Work instruction: Lines to restate from the data below: from the one containing "Match each gap to its level." to the one containing "(a) PBEsol-D3(BJ); (b) HSE06; (c) r2SCAN.", both included. Give them again exactly, and only them.

-- Opening Marker --

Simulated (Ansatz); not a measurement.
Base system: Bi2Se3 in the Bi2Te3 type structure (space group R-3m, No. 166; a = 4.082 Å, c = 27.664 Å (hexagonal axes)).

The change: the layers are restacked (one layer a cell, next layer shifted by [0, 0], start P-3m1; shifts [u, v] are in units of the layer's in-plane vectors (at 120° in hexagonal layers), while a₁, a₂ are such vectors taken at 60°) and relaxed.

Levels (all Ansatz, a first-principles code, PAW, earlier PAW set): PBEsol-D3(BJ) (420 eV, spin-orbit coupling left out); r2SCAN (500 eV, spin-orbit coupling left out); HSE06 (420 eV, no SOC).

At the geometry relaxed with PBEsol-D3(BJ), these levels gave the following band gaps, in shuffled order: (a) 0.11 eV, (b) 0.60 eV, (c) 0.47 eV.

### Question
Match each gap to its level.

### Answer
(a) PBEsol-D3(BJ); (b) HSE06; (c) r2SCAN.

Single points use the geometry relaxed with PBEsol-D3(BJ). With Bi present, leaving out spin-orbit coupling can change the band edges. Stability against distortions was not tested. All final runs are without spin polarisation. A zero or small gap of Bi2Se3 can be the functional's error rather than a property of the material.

-- Closing Marker --

Exercise response:
Match each gap to its level.

### Answer
(a) PBEsol-D3(BJ); (b) HSE06; (c) r2SCAN.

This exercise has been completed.